##### Extracted material

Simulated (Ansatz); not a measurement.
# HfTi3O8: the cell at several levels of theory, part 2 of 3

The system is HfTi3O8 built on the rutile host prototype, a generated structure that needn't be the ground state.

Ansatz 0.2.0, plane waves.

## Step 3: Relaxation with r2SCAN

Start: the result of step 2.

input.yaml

##########

Copy the material above word for word, taking the first line, the line containing "Start: the result of step 2.", and every line between them, and nothing else.

### Your response
Simulated (Ansatz); not a measurement.
# HfTi3O8: the cell at several levels of theory, part 2 of 3

The system is HfTi3O8 built on the rutile host prototype, a generated structure that needn't be the ground state.

Ansatz 0.2.0, plane waves.

## Step 3: Relaxation with r2SCAN

Start: the result of step 2.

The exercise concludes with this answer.